Required action:
Repeat the whole listing. Keep it exact.

Provided information:
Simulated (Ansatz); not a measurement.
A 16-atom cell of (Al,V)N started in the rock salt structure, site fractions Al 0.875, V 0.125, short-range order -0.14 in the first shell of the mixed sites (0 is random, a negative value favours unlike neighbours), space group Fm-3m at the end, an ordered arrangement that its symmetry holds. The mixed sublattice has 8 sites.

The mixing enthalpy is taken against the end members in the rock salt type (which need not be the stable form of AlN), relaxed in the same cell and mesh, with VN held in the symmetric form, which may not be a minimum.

Task solution:
Simulated (Ansatz); not a measurement.
A 16-atom cell of (Al,V)N started in the rock salt structure, site fractions Al 0.875, V 0.125, short-range order -0.14 in the first shell of the mixed sites (0 is random, a negative value favours unlike neighbours), space group Fm-3m at the end, an ordered arrangement that its symmetry holds. The mixed sublattice has 8 sites.

The mixing enthalpy is taken against the end members in the rock salt type (which need not be the stable form of AlN), relaxed in the same cell and mesh, with VN held in the symmetric form, which may not be a minimum.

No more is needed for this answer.